> **REQUIRED ACTION**: Give back the entire listing verbatim.

> **LISTED RECORDS**:
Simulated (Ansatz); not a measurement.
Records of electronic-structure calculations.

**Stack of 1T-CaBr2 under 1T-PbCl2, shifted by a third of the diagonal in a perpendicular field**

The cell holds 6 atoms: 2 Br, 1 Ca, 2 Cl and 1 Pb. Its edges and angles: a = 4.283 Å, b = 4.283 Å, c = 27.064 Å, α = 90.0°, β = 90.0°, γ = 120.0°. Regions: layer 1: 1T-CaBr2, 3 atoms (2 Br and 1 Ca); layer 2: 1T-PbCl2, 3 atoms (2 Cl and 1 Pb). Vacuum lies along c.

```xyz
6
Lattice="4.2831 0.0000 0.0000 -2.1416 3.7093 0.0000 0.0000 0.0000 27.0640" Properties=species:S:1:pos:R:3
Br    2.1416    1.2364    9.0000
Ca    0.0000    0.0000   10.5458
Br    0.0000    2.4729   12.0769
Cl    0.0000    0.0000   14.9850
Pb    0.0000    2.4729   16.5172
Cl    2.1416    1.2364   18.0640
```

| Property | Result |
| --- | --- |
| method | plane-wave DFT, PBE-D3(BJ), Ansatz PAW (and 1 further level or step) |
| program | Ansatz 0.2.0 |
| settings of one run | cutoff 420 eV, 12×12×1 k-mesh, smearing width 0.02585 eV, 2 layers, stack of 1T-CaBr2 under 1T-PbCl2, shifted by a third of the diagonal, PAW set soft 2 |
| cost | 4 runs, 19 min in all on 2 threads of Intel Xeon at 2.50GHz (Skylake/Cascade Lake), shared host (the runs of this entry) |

> **RESPONSE**:
Simulated (Ansatz); not a measurement.
Records of electronic-structure calculations.

**Stack of 1T-CaBr2 under 1T-PbCl2, shifted by a third of the diagonal in a perpendicular field**

The cell holds 6 atoms: 2 Br, 1 Ca, 2 Cl and 1 Pb. Its edges and angles: a = 4.283 Å, b = 4.283 Å, c = 27.064 Å, α = 90.0°, β = 90.0°, γ = 120.0°. Regions: layer 1: 1T-CaBr2, 3 atoms (2 Br and 1 Ca); layer 2: 1T-PbCl2, 3 atoms (2 Cl and 1 Pb). Vacuum lies along c.

```xyz
6
Lattice="4.2831 0.0000 0.0000 -2.1416 3.7093 0.0000 0.0000 0.0000 27.0640" Properties=species:S:1:pos:R:3
Br    2.1416    1.2364    9.0000
Ca    0.0000    0.0000   10.5458
Br    0.0000    2.4729   12.0769
Cl    0.0000    0.0000   14.9850
Pb    0.0000    2.4729   16.5172
Cl    2.1416    1.2364   18.0640
```

| Property | Result |
| --- | --- |
| method | plane-wave DFT, PBE-D3(BJ), Ansatz PAW (and 1 further level or step) |
| program | Ansatz 0.2.0 |
| settings of one run | cutoff 420 eV, 12×12×1 k-mesh, smearing width 0.02585 eV, 2 layers, stack of 1T-CaBr2 under 1T-PbCl2, shifted by a third of the diagonal, PAW set soft 2 |
| cost | 4 runs, 19 min in all on 2 threads of Intel Xeon at 2.50GHz (Skylake/Cascade Lake), shared host (the runs of this entry) |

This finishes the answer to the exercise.